··········

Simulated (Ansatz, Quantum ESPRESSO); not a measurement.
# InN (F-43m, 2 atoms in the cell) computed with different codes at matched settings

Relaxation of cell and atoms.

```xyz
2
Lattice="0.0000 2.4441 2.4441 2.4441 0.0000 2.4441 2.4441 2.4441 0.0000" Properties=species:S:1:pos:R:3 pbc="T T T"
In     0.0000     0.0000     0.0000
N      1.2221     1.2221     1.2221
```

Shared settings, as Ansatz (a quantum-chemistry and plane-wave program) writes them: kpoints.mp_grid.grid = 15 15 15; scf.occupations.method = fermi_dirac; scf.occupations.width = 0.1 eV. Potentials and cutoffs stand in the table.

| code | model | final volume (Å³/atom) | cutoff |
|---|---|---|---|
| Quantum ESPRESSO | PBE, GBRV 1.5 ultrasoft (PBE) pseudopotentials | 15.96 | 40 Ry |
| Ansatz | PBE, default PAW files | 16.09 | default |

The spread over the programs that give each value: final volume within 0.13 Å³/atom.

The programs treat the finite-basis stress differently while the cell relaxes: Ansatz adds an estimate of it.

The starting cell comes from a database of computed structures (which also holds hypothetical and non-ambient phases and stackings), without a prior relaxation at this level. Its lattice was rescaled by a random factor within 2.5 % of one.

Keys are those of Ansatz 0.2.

··········

**Exercise**
Your answer must be every record above, retyped exactly.

**Expected answer**
Simulated (Ansatz, Quantum ESPRESSO); not a measurement.
# InN (F-43m, 2 atoms in the cell) computed with different codes at matched settings

Relaxation of cell and atoms.

```xyz
2
Lattice="0.0000 2.4441 2.4441 2.4441 0.0000 2.4441 2.4441 2.4441 0.0000" Properties=species:S:1:pos:R:3 pbc="T T T"
In     0.0000     0.0000     0.0000
N      1.2221     1.2221     1.2221
```

Shared settings, as Ansatz (a quantum-chemistry and plane-wave program) writes them: kpoints.mp_grid.grid = 15 15 15; scf.occupations.method = fermi_dirac; scf.occupations.width = 0.1 eV. Potentials and cutoffs stand in the table.

| code | model | final volume (Å³/atom) | cutoff |
|---|---|---|---|
| Quantum ESPRESSO | PBE, GBRV 1.5 ultrasoft (PBE) pseudopotentials | 15.96 | 40 Ry |
| Ansatz | PBE, default PAW files | 16.09 | default |

The spread over the programs that give each value: final volume within 0.13 Å³/atom.

The programs treat the finite-basis stress differently while the cell relaxes: Ansatz adds an estimate of it.

The starting cell comes from a database of computed structures (which also holds hypothetical and non-ambient phases and stackings), without a prior relaxation at this level. Its lattice was rescaled by a random factor within 2.5 % of one.

Keys are those of Ansatz 0.2.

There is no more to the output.